*** Opening of EXCERPTED RECORDS ***

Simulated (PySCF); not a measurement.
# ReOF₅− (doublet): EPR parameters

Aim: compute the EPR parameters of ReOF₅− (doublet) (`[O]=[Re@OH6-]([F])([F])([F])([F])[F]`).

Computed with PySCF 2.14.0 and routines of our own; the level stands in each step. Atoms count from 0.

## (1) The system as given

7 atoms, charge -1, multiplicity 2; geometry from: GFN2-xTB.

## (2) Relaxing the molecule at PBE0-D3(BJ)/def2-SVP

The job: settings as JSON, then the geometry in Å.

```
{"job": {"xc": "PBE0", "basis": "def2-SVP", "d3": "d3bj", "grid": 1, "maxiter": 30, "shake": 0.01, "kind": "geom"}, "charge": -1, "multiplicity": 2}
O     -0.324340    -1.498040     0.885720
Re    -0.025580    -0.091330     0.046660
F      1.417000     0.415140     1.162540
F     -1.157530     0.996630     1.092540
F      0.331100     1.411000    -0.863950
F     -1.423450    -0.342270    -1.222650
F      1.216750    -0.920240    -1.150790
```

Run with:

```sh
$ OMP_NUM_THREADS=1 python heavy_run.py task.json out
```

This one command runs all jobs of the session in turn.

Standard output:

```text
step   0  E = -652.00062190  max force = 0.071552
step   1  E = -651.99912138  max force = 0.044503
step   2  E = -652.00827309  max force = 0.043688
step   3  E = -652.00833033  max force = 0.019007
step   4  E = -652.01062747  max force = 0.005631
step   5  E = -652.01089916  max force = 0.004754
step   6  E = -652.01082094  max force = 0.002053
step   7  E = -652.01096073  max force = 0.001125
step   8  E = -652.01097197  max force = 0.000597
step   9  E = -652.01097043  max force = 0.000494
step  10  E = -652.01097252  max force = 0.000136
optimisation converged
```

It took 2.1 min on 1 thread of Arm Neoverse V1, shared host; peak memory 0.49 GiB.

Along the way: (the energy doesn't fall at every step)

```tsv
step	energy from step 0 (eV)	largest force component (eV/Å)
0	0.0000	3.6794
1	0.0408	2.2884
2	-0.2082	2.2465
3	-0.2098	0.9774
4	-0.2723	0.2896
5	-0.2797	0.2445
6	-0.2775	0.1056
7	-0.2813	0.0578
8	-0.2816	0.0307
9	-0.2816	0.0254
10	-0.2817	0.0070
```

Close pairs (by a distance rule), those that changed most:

*** Close of EXCERPTED RECORDS ***

REQUIRED ACTION
Return the entries above unchanged, starting at the first line and stopping after the line with "## (1) The system as given".

WORKED SOLUTION
Simulated (PySCF); not a measurement.
# ReOF₅− (doublet): EPR parameters

Aim: compute the EPR parameters of ReOF₅− (doublet) (`[O]=[Re@OH6-]([F])([F])([F])([F])[F]`).

Computed with PySCF 2.14.0 and routines of our own; the level stands in each step. Atoms count from 0.

## (1) The system as given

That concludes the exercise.